(Activity):
In the entries that follow, the lines from the one with "# One shape, several" through the one with "The results are computed with tblite 0.8.0." are the ones to write out, exactly and with both ends included. Nothing else should appear.

(Data for review):
--
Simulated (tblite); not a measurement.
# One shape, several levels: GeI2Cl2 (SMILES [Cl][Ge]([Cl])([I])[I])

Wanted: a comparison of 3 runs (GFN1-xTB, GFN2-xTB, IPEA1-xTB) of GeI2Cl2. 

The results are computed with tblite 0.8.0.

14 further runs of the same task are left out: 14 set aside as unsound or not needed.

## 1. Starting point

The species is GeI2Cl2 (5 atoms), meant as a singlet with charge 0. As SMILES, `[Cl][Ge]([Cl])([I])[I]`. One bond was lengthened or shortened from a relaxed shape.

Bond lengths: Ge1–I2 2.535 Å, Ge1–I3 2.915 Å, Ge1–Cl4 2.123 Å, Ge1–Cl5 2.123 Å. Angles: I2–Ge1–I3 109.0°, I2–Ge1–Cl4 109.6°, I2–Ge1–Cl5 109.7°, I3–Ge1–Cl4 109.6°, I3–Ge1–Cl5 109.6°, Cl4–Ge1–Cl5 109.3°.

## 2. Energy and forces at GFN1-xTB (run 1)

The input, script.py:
--

(Task output):
# One shape, several levels: GeI2Cl2 (SMILES [Cl][Ge]([Cl])([I])[I])

Wanted: a comparison of 3 runs (GFN1-xTB, GFN2-xTB, IPEA1-xTB) of GeI2Cl2. 

The results are computed with tblite 0.8.0.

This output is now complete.